--- Assignment ---
All of the data below needs to be set down once more, exactly as written.

--- Extracted records ---
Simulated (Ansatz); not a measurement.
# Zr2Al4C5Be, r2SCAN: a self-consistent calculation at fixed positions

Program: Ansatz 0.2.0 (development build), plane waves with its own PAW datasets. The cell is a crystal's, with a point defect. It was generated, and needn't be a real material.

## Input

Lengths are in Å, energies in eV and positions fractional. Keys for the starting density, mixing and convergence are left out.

--- Worked solution ---
Simulated (Ansatz); not a measurement.
# Zr2Al4C5Be, r2SCAN: a self-consistent calculation at fixed positions

Program: Ansatz 0.2.0 (development build), plane waves with its own PAW datasets. The cell is a crystal's, with a point defect. It was generated, and needn't be a real material.

## Input

Lengths are in Å, energies in eV and positions fractional. Keys for the starting density, mixing and convergence are left out.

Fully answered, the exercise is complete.